Data extract:
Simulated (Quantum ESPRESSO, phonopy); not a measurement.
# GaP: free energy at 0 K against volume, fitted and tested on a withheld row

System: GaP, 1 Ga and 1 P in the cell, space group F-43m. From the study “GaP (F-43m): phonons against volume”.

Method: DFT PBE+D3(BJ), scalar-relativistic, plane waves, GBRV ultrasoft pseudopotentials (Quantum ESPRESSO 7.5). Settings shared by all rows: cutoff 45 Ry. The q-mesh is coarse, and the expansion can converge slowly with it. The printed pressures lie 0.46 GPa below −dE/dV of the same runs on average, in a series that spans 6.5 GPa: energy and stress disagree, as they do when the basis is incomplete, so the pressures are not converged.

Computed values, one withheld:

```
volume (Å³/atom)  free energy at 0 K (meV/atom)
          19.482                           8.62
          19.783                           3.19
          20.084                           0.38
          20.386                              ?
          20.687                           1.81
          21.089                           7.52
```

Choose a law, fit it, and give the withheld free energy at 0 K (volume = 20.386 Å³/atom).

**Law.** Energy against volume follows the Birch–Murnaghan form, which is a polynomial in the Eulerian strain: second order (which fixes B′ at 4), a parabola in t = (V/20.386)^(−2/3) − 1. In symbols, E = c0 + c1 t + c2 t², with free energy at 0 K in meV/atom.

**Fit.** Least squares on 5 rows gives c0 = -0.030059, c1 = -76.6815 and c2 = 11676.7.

Work task:
Each line of the data must be retyped exactly as written.

Exercise answer:
Simulated (Quantum ESPRESSO, phonopy); not a measurement.
# GaP: free energy at 0 K against volume, fitted and tested on a withheld row

System: GaP, 1 Ga and 1 P in the cell, space group F-43m. From the study “GaP (F-43m): phonons against volume”.

Method: DFT PBE+D3(BJ), scalar-relativistic, plane waves, GBRV ultrasoft pseudopotentials (Quantum ESPRESSO 7.5). Settings shared by all rows: cutoff 45 Ry. The q-mesh is coarse, and the expansion can converge slowly with it. The printed pressures lie 0.46 GPa below −dE/dV of the same runs on average, in a series that spans 6.5 GPa: energy and stress disagree, as they do when the basis is incomplete, so the pressures are not converged.

Computed values, one withheld:

```
volume (Å³/atom)  free energy at 0 K (meV/atom)
          19.482                           8.62
          19.783                           3.19
          20.084                           0.38
          20.386                              ?
          20.687                           1.81
          21.089                           7.52
```

Choose a law, fit it, and give the withheld free energy at 0 K (volume = 20.386 Å³/atom).

**Law.** Energy against volume follows the Birch–Murnaghan form, which is a polynomial in the Eulerian strain: second order (which fixes B′ at 4), a parabola in t = (V/20.386)^(−2/3) − 1. In symbols, E = c0 + c1 t + c2 t², with free energy at 0 K in meV/atom.

**Fit.** Least squares on 5 rows gives c0 = -0.030059, c1 = -76.6815 and c2 = 11676.7.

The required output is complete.